___ Record extracts

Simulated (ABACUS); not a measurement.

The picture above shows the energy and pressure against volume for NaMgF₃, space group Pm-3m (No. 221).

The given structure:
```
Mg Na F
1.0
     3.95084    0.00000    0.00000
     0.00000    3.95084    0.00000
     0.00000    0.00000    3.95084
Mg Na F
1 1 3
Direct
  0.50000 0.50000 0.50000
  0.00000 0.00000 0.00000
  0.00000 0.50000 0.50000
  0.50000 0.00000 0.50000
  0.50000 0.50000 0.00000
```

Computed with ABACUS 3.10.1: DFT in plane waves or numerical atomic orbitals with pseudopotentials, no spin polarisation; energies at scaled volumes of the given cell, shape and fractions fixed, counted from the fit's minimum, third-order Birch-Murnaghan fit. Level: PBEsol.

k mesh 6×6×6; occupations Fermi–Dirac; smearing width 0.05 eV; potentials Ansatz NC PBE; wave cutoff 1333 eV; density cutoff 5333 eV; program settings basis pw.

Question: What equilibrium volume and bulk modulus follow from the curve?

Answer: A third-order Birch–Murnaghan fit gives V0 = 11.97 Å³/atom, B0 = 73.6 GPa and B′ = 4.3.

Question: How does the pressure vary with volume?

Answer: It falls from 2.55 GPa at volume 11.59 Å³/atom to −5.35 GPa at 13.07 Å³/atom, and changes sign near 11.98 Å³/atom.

______

| Activity |
Restate verbatim the first line above and all lines after it through the line containing "Computed with ABACUS"; omit the rest.

| Exercise response |
Simulated (ABACUS); not a measurement.

The picture above shows the energy and pressure against volume for NaMgF₃, space group Pm-3m (No. 221).

The given structure:
```
Mg Na F
1.0
     3.95084    0.00000    0.00000
     0.00000    3.95084    0.00000
     0.00000    0.00000    3.95084
Mg Na F
1 1 3
Direct
  0.50000 0.50000 0.50000
  0.00000 0.00000 0.00000
  0.00000 0.50000 0.50000
  0.50000 0.00000 0.50000
  0.50000 0.50000 0.00000
```

Computed with ABACUS 3.10.1: DFT in plane waves or numerical atomic orbitals with pseudopotentials, no spin polarisation; energies at scaled volumes of the given cell, shape and fractions fixed, counted from the fit's minimum, third-order Birch-Murnaghan fit. Level: PBEsol.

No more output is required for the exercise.